___ Provided data

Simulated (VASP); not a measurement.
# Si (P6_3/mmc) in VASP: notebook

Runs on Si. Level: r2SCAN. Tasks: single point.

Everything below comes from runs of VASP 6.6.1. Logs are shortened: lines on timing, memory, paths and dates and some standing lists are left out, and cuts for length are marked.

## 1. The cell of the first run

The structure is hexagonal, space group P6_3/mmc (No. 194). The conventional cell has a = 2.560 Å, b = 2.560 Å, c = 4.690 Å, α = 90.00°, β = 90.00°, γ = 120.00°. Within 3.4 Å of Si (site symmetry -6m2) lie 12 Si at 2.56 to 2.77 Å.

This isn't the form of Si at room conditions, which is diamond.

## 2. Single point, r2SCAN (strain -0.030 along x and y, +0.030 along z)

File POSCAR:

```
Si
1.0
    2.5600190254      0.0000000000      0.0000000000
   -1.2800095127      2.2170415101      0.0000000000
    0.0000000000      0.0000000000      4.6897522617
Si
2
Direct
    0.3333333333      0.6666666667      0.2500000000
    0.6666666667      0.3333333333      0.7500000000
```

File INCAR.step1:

______

**Task item:**
Copy every entry exactly, missing none.

**Answer box:**
Simulated (VASP); not a measurement.
# Si (P6_3/mmc) in VASP: notebook

Runs on Si. Level: r2SCAN. Tasks: single point.

Everything below comes from runs of VASP 6.6.1. Logs are shortened: lines on timing, memory, paths and dates and some standing lists are left out, and cuts for length are marked.

## 1. The cell of the first run

The structure is hexagonal, space group P6_3/mmc (No. 194). The conventional cell has a = 2.560 Å, b = 2.560 Å, c = 4.690 Å, α = 90.00°, β = 90.00°, γ = 120.00°. Within 3.4 Å of Si (site symmetry -6m2) lie 12 Si at 2.56 to 2.77 Å.

This isn't the form of Si at room conditions, which is diamond.

## 2. Single point, r2SCAN (strain -0.030 along x and y, +0.030 along z)

File POSCAR:

```
Si
1.0
    2.5600190254      0.0000000000      0.0000000000
   -1.2800095127      2.2170415101      0.0000000000
    0.0000000000      0.0000000000      4.6897522617
Si
2
Direct
    0.3333333333      0.6666666667      0.2500000000
    0.6666666667      0.3333333333      0.7500000000
```

File INCAR.step1:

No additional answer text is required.